_WORK REQUEST:_
Could you write out the opening lines of the data, word for word, stopping after the line that contains "[1] gas phase, geometry"?

☆ ☆ ☆

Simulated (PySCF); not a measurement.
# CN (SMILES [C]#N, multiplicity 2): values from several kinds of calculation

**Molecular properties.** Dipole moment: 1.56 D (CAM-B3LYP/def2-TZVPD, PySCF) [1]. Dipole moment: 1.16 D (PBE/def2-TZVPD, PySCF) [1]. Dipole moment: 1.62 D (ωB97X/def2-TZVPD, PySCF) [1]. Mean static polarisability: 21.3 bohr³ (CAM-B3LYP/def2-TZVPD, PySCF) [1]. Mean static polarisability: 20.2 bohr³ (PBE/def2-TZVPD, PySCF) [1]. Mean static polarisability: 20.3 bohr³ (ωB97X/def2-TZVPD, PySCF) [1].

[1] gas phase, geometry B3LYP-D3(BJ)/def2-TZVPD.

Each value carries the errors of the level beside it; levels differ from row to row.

☆ ☆ ☆

_PROBLEM SOLUTION:_
Simulated (PySCF); not a measurement.
# CN (SMILES [C]#N, multiplicity 2): values from several kinds of calculation

**Molecular properties.** Dipole moment: 1.56 D (CAM-B3LYP/def2-TZVPD, PySCF) [1]. Dipole moment: 1.16 D (PBE/def2-TZVPD, PySCF) [1]. Dipole moment: 1.62 D (ωB97X/def2-TZVPD, PySCF) [1]. Mean static polarisability: 21.3 bohr³ (CAM-B3LYP/def2-TZVPD, PySCF) [1]. Mean static polarisability: 20.2 bohr³ (PBE/def2-TZVPD, PySCF) [1]. Mean static polarisability: 20.3 bohr³ (ωB97X/def2-TZVPD, PySCF) [1].

[1] gas phase, geometry B3LYP-D3(BJ)/def2-TZVPD.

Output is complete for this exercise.